WORK TASK → Extract all data as written.

____________________

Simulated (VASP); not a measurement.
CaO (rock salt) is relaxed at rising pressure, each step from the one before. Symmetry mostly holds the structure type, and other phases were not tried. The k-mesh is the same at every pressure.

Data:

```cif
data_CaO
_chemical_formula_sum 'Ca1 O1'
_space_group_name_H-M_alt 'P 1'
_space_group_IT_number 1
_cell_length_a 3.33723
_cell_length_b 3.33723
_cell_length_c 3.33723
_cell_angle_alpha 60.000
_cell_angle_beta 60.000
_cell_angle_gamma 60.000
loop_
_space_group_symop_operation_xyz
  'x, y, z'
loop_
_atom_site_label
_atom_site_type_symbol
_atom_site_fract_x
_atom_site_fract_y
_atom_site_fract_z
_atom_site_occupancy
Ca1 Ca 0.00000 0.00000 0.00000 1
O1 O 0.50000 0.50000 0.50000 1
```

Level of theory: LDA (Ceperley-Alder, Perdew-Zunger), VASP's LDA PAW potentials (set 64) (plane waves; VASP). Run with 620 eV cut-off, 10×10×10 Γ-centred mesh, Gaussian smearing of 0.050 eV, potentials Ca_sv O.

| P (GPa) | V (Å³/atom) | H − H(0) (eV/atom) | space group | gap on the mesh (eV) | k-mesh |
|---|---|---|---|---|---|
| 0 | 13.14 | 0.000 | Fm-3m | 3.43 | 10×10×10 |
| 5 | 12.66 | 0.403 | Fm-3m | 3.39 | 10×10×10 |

____________________

WRITTEN SOLUTION →
Simulated (VASP); not a measurement.
CaO (rock salt) is relaxed at rising pressure, each step from the one before. Symmetry mostly holds the structure type, and other phases were not tried. The k-mesh is the same at every pressure.

Data:

```cif
data_CaO
_chemical_formula_sum 'Ca1 O1'
_space_group_name_H-M_alt 'P 1'
_space_group_IT_number 1
_cell_length_a 3.33723
_cell_length_b 3.33723
_cell_length_c 3.33723
_cell_angle_alpha 60.000
_cell_angle_beta 60.000
_cell_angle_gamma 60.000
loop_
_space_group_symop_operation_xyz
  'x, y, z'
loop_
_atom_site_label
_atom_site_type_symbol
_atom_site_fract_x
_atom_site_fract_y
_atom_site_fract_z
_atom_site_occupancy
Ca1 Ca 0.00000 0.00000 0.00000 1
O1 O 0.50000 0.50000 0.50000 1
```

Level of theory: LDA (Ceperley-Alder, Perdew-Zunger), VASP's LDA PAW potentials (set 64) (plane waves; VASP). Run with 620 eV cut-off, 10×10×10 Γ-centred mesh, Gaussian smearing of 0.050 eV, potentials Ca_sv O.

| P (GPa) | V (Å³/atom) | H − H(0) (eV/atom) | space group | gap on the mesh (eV) | k-mesh |
|---|---|---|---|---|---|
| 0 | 13.14 | 0.000 | Fm-3m | 3.43 | 10×10×10 |
| 5 | 12.66 | 0.403 | Fm-3m | 3.39 | 10×10×10 |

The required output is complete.